## [DATASET]
*** Block opens ***

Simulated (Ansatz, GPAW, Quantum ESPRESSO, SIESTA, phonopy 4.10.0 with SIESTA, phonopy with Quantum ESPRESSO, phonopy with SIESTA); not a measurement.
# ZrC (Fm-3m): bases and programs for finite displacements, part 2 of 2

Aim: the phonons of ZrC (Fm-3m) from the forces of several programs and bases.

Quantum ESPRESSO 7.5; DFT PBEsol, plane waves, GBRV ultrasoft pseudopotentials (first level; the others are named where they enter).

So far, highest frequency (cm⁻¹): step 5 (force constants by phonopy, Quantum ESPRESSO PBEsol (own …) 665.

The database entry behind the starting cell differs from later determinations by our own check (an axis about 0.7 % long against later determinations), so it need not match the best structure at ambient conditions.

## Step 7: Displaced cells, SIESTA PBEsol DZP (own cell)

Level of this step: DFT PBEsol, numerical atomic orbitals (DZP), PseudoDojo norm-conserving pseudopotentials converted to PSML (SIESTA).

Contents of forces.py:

*** Block closes ***

## [BRIEF]
Once you have read the records, output each one exactly as written.

## [EXERCISE OUTPUT]
Simulated (Ansatz, GPAW, Quantum ESPRESSO, SIESTA, phonopy 4.10.0 with SIESTA, phonopy with Quantum ESPRESSO, phonopy with SIESTA); not a measurement.
# ZrC (Fm-3m): bases and programs for finite displacements, part 2 of 2

Aim: the phonons of ZrC (Fm-3m) from the forces of several programs and bases.

Quantum ESPRESSO 7.5; DFT PBEsol, plane waves, GBRV ultrasoft pseudopotentials (first level; the others are named where they enter).

So far, highest frequency (cm⁻¹): step 5 (force constants by phonopy, Quantum ESPRESSO PBEsol (own …) 665.

The database entry behind the starting cell differs from later determinations by our own check (an axis about 0.7 % long against later determinations), so it need not match the best structure at ambient conditions.

## Step 7: Displaced cells, SIESTA PBEsol DZP (own cell)

Level of this step: DFT PBEsol, numerical atomic orbitals (DZP), PseudoDojo norm-conserving pseudopotentials converted to PSML (SIESTA).

Contents of forces.py:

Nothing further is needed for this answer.